Provided data:
——————————

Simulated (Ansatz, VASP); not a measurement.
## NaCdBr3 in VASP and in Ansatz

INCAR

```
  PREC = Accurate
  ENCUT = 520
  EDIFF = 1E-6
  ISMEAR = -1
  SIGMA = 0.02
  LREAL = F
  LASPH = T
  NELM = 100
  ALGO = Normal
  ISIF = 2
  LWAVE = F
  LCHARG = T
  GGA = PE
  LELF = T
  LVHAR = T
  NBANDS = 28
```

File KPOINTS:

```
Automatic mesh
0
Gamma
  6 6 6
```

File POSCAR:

——————————

Work item:
Restate the material above exactly, leaving nothing out.

Written solution:
Simulated (Ansatz, VASP); not a measurement.
## NaCdBr3 in VASP and in Ansatz

INCAR

```
  PREC = Accurate
  ENCUT = 520
  EDIFF = 1E-6
  ISMEAR = -1
  SIGMA = 0.02
  LREAL = F
  LASPH = T
  NELM = 100
  ALGO = Normal
  ISIF = 2
  LWAVE = F
  LCHARG = T
  GGA = PE
  LELF = T
  LVHAR = T
  NBANDS = 28
```

File KPOINTS:

```
Automatic mesh
0
Gamma
  6 6 6
```

File POSCAR:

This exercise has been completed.